Activity | Only the lines below from the one containing "# Si3Mo5 — 97Mo nuclear quadrupole resonance" to the one containing "0.4234 | 0.0000 |" should be repeated, both included and unchanged.

Data to examine |
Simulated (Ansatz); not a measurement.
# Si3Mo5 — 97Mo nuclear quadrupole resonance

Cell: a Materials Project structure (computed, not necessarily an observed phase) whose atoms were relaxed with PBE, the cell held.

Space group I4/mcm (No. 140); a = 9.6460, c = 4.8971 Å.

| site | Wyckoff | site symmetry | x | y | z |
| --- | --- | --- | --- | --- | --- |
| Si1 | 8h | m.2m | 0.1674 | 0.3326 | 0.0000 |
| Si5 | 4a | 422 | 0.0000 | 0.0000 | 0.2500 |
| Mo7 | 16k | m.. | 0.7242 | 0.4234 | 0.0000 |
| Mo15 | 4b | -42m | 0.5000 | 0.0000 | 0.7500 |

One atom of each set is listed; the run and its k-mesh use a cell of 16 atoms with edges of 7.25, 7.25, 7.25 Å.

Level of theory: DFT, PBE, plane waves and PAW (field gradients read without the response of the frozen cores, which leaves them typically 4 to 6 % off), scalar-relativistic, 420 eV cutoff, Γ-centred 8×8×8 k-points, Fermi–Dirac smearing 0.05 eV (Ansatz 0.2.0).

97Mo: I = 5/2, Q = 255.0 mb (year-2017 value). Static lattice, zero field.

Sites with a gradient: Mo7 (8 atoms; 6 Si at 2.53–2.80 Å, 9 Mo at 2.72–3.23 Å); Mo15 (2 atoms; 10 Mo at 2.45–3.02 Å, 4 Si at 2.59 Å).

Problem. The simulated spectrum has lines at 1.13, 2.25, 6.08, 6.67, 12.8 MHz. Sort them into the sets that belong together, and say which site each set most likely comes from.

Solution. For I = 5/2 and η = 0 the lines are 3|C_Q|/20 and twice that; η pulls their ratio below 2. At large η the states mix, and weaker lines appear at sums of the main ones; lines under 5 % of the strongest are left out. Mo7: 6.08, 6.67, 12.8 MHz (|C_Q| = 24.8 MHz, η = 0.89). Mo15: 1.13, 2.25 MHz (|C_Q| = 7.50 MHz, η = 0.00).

Your response |
# Si3Mo5 — 97Mo nuclear quadrupole resonance

Cell: a Materials Project structure (computed, not necessarily an observed phase) whose atoms were relaxed with PBE, the cell held.

Space group I4/mcm (No. 140); a = 9.6460, c = 4.8971 Å.

| site | Wyckoff | site symmetry | x | y | z |
| --- | --- | --- | --- | --- | --- |
| Si1 | 8h | m.2m | 0.1674 | 0.3326 | 0.0000 |
| Si5 | 4a | 422 | 0.0000 | 0.0000 | 0.2500 |
| Mo7 | 16k | m.. | 0.7242 | 0.4234 | 0.0000 |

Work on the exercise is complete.